'''

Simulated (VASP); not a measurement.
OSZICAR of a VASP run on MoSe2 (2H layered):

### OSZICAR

'''

§ Work order
In the data above, find the line that contains "OSZICAR of a", then reproduce exactly every line from the first line through that line.

§ Answer space
Simulated (VASP); not a measurement.
OSZICAR of a VASP run on MoSe2 (2H layered):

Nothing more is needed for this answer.